= Beginning of Section =

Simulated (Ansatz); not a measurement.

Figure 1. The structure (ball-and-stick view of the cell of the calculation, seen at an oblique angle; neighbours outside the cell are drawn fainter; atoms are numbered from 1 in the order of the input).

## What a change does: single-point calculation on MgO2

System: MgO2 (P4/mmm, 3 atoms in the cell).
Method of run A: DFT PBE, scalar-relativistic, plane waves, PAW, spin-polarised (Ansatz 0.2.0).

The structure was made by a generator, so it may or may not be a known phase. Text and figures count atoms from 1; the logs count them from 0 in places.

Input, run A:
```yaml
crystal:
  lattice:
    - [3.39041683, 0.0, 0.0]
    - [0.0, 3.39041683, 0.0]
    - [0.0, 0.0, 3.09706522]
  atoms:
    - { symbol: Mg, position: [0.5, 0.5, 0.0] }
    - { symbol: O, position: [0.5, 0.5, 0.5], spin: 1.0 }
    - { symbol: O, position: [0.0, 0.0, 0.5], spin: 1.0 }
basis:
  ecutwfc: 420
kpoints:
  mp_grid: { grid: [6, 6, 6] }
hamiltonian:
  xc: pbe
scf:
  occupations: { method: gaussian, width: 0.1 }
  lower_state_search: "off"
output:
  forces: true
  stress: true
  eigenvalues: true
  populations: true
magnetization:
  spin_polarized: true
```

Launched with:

= End of Section =

> EXERCISE
From the first line to the last, reproduce the data exactly.

> SOLUTION
Simulated (Ansatz); not a measurement.

Figure 1. The structure (ball-and-stick view of the cell of the calculation, seen at an oblique angle; neighbours outside the cell are drawn fainter; atoms are numbered from 1 in the order of the input).

## What a change does: single-point calculation on MgO2

System: MgO2 (P4/mmm, 3 atoms in the cell).
Method of run A: DFT PBE, scalar-relativistic, plane waves, PAW, spin-polarised (Ansatz 0.2.0).

The structure was made by a generator, so it may or may not be a known phase. Text and figures count atoms from 1; the logs count them from 0 in places.

Input, run A:
```yaml
crystal:
  lattice:
    - [3.39041683, 0.0, 0.0]
    - [0.0, 3.39041683, 0.0]
    - [0.0, 0.0, 3.09706522]
  atoms:
    - { symbol: Mg, position: [0.5, 0.5, 0.0] }
    - { symbol: O, position: [0.5, 0.5, 0.5], spin: 1.0 }
    - { symbol: O, position: [0.0, 0.0, 0.5], spin: 1.0 }
basis:
  ecutwfc: 420
kpoints:
  mp_grid: { grid: [6, 6, 6] }
hamiltonian:
  xc: pbe
scf:
  occupations: { method: gaussian, width: 0.1 }
  lower_state_search: "off"
output:
  forces: true
  stress: true
  eigenvalues: true
  populations: true
magnetization:
  spin_polarized: true
```

Launched with:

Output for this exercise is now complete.